Dataset extract →
.....

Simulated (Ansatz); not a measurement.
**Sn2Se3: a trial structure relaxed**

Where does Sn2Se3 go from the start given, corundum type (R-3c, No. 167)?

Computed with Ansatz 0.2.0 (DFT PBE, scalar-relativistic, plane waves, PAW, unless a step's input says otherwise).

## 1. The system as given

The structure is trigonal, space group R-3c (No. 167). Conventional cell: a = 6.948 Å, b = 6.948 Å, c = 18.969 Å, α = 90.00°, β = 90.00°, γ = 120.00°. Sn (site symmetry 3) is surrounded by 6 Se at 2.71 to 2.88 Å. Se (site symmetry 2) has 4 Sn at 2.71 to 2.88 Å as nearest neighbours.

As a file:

.....

Work task → Start to finish, copy the records above with no differences.

Task answer →
Simulated (Ansatz); not a measurement.
**Sn2Se3: a trial structure relaxed**

Where does Sn2Se3 go from the start given, corundum type (R-3c, No. 167)?

Computed with Ansatz 0.2.0 (DFT PBE, scalar-relativistic, plane waves, PAW, unless a step's input says otherwise).

## 1. The system as given

The structure is trigonal, space group R-3c (No. 167). Conventional cell: a = 6.948 Å, b = 6.948 Å, c = 18.969 Å, α = 90.00°, β = 90.00°, γ = 120.00°. Sn (site symmetry 3) is surrounded by 6 Se at 2.71 to 2.88 Å. Se (site symmetry 2) has 4 Sn at 2.71 to 2.88 Å as nearest neighbours.

As a file:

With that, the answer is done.